All the data should be transcribed exactly, with every line kept.

## Given entries
= = = =

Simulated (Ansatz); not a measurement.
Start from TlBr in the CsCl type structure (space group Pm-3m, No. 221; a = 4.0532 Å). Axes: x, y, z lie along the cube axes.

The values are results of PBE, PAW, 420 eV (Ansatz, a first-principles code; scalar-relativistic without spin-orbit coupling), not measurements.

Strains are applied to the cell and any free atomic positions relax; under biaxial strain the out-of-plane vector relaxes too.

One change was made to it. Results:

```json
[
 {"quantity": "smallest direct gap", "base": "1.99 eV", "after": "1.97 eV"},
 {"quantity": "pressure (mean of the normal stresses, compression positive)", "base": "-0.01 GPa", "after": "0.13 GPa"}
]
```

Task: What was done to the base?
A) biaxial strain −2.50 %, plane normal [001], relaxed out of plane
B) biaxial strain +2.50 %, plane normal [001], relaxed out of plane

= = = =

## Exercise solution
Simulated (Ansatz); not a measurement.
Start from TlBr in the CsCl type structure (space group Pm-3m, No. 221; a = 4.0532 Å). Axes: x, y, z lie along the cube axes.

The values are results of PBE, PAW, 420 eV (Ansatz, a first-principles code; scalar-relativistic without spin-orbit coupling), not measurements.

Strains are applied to the cell and any free atomic positions relax; under biaxial strain the out-of-plane vector relaxes too.

One change was made to it. Results:

```json
[
 {"quantity": "smallest direct gap", "base": "1.99 eV", "after": "1.97 eV"},
 {"quantity": "pressure (mean of the normal stresses, compression positive)", "base": "-0.01 GPa", "after": "0.13 GPa"}
]
```

Task: What was done to the base?
A) biaxial strain −2.50 %, plane normal [001], relaxed out of plane
B) biaxial strain +2.50 %, plane normal [001], relaxed out of plane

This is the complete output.